* **INFORMATION SHOWN**
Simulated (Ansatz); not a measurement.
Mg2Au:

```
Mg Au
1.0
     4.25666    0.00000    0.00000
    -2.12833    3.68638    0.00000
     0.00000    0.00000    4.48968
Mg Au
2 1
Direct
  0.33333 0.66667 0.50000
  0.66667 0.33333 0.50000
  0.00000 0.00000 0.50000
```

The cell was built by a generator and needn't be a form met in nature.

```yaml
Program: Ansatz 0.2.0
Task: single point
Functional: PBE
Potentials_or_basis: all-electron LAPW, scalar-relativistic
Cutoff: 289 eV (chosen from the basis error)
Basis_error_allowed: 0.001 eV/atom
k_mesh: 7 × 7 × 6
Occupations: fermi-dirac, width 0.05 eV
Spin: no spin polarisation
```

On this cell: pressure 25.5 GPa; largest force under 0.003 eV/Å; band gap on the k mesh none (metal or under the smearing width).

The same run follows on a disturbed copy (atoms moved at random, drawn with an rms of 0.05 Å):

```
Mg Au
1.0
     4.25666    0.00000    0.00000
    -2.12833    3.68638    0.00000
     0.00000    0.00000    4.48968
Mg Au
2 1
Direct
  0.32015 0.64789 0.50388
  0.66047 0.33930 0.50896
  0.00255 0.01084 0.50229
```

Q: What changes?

* **REQUIREMENT**
Would you retype the records above without changing a word?

* **TASK SOLUTION**
Simulated (Ansatz); not a measurement.
Mg2Au:

```
Mg Au
1.0
     4.25666    0.00000    0.00000
    -2.12833    3.68638    0.00000
     0.00000    0.00000    4.48968
Mg Au
2 1
Direct
  0.33333 0.66667 0.50000
  0.66667 0.33333 0.50000
  0.00000 0.00000 0.50000
```

The cell was built by a generator and needn't be a form met in nature.

```yaml
Program: Ansatz 0.2.0
Task: single point
Functional: PBE
Potentials_or_basis: all-electron LAPW, scalar-relativistic
Cutoff: 289 eV (chosen from the basis error)
Basis_error_allowed: 0.001 eV/atom
k_mesh: 7 × 7 × 6
Occupations: fermi-dirac, width 0.05 eV
Spin: no spin polarisation
```

On this cell: pressure 25.5 GPa; largest force under 0.003 eV/Å; band gap on the k mesh none (metal or under the smearing width).

The same run follows on a disturbed copy (atoms moved at random, drawn with an rms of 0.05 Å):

```
Mg Au
1.0
     4.25666    0.00000    0.00000
    -2.12833    3.68638    0.00000
     0.00000    0.00000    4.48968
Mg Au
2 1
Direct
  0.32015 0.64789 0.50388
  0.66047 0.33930 0.50896
  0.00255 0.01084 0.50229
```

Q: What changes?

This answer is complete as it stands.